_Entries provided:_
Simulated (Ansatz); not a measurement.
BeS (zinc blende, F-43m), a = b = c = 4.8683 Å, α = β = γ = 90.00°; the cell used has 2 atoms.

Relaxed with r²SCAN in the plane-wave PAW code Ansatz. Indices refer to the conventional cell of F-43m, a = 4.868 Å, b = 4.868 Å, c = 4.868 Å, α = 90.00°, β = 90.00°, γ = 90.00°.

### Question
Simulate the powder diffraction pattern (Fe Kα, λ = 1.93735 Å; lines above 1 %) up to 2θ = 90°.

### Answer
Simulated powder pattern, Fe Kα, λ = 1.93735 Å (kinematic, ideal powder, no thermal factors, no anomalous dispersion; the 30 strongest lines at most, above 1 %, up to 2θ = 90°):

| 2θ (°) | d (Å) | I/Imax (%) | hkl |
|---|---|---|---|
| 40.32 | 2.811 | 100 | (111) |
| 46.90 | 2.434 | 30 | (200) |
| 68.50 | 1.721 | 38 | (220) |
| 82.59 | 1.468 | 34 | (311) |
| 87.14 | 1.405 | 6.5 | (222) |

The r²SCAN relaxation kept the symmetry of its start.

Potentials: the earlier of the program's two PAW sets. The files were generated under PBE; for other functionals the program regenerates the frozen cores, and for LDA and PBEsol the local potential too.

_Assignment:_
The reply should consist solely of the lines of the data, exact, from the opening line through the line with "Simulated powder pattern, Fe", inclusive.

_Answer area:_
Simulated (Ansatz); not a measurement.
BeS (zinc blende, F-43m), a = b = c = 4.8683 Å, α = β = γ = 90.00°; the cell used has 2 atoms.

Relaxed with r²SCAN in the plane-wave PAW code Ansatz. Indices refer to the conventional cell of F-43m, a = 4.868 Å, b = 4.868 Å, c = 4.868 Å, α = 90.00°, β = 90.00°, γ = 90.00°.

### Question
Simulate the powder diffraction pattern (Fe Kα, λ = 1.93735 Å; lines above 1 %) up to 2θ = 90°.

### Answer
Simulated powder pattern, Fe Kα, λ = 1.93735 Å (kinematic, ideal powder, no thermal factors, no anomalous dispersion; the 30 strongest lines at most, above 1 %, up to 2θ = 90°):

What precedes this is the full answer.